Repeat the lines of the data exactly, from the first one through the one that contains "- Free energy: -14419.1120".

#### Extracted material
--------------------------------
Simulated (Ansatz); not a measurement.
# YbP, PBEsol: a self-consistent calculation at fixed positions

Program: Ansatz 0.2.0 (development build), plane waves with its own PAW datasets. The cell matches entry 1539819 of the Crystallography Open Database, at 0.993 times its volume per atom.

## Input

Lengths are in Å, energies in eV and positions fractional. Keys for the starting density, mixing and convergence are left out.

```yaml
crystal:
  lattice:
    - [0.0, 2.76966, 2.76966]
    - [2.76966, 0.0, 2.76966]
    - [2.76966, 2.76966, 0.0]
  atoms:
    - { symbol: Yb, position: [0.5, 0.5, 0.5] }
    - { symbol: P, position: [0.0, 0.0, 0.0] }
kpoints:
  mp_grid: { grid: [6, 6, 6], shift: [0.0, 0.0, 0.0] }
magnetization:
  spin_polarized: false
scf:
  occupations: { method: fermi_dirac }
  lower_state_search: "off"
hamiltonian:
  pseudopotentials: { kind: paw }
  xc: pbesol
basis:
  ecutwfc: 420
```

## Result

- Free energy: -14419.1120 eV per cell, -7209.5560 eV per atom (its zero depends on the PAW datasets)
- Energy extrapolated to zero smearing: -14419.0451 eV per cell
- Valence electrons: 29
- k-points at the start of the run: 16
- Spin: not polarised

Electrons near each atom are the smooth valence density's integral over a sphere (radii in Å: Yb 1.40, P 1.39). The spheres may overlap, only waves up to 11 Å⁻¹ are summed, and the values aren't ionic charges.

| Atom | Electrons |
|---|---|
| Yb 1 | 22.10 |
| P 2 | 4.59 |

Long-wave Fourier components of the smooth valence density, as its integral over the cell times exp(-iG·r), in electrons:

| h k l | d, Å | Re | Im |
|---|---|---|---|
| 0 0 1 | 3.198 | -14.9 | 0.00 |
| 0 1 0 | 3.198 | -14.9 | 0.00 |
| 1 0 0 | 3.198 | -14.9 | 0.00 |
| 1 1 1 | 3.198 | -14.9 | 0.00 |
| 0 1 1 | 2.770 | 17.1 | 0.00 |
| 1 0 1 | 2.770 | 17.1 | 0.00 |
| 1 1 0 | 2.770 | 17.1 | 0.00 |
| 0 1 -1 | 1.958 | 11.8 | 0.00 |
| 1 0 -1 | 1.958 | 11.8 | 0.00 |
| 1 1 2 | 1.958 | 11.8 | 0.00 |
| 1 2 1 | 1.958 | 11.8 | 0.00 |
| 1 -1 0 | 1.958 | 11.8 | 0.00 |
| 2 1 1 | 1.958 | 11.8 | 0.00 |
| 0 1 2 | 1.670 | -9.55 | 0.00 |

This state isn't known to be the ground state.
--------------------------------

#### Task output
Simulated (Ansatz); not a measurement.
# YbP, PBEsol: a self-consistent calculation at fixed positions

Program: Ansatz 0.2.0 (development build), plane waves with its own PAW datasets. The cell matches entry 1539819 of the Crystallography Open Database, at 0.993 times its volume per atom.

## Input

Lengths are in Å, energies in eV and positions fractional. Keys for the starting density, mixing and convergence are left out.

```yaml
crystal:
  lattice:
    - [0.0, 2.76966, 2.76966]
    - [2.76966, 0.0, 2.76966]
    - [2.76966, 2.76966, 0.0]
  atoms:
    - { symbol: Yb, position: [0.5, 0.5, 0.5] }
    - { symbol: P, position: [0.0, 0.0, 0.0] }
kpoints:
  mp_grid: { grid: [6, 6, 6], shift: [0.0, 0.0, 0.0] }
magnetization:
  spin_polarized: false
scf:
  occupations: { method: fermi_dirac }
  lower_state_search: "off"
hamiltonian:
  pseudopotentials: { kind: paw }
  xc: pbesol
basis:
  ecutwfc: 420
```

## Result

- Free energy: -14419.1120 eV per cell, -7209.5560 eV per atom (its zero depends on the PAW datasets)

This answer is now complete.